Task item: Please give back word for word the lines below, from the first one through the one with "INCAR.step2, as INCAR.step1".

Dataset entries Block Start
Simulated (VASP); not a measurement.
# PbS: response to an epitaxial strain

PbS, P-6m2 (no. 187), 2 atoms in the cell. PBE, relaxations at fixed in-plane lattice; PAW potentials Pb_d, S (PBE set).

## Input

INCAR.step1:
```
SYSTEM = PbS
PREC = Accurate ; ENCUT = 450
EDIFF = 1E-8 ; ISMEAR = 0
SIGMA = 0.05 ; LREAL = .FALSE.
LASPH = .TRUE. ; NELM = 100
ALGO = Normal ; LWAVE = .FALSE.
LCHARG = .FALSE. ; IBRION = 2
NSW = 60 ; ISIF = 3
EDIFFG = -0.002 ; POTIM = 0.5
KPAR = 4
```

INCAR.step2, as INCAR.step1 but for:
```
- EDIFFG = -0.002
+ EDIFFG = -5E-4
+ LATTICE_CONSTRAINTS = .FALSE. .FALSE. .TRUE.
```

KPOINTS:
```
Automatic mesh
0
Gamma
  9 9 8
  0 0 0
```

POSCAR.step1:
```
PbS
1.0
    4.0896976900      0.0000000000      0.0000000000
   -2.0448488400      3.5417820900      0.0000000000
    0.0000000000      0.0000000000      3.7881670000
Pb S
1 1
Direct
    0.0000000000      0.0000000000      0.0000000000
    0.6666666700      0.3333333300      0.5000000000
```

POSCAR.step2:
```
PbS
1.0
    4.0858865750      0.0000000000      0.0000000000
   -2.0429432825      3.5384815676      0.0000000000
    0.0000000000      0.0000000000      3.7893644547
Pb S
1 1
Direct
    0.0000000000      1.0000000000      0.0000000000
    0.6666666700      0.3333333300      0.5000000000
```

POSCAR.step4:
Dataset entries Block End

Written answer:
Simulated (VASP); not a measurement.
# PbS: response to an epitaxial strain

PbS, P-6m2 (no. 187), 2 atoms in the cell. PBE, relaxations at fixed in-plane lattice; PAW potentials Pb_d, S (PBE set).

## Input

INCAR.step1:
```
SYSTEM = PbS
PREC = Accurate ; ENCUT = 450
EDIFF = 1E-8 ; ISMEAR = 0
SIGMA = 0.05 ; LREAL = .FALSE.
LASPH = .TRUE. ; NELM = 100
ALGO = Normal ; LWAVE = .FALSE.
LCHARG = .FALSE. ; IBRION = 2
NSW = 60 ; ISIF = 3
EDIFFG = -0.002 ; POTIM = 0.5
KPAR = 4
```

INCAR.step2, as INCAR.step1 but for:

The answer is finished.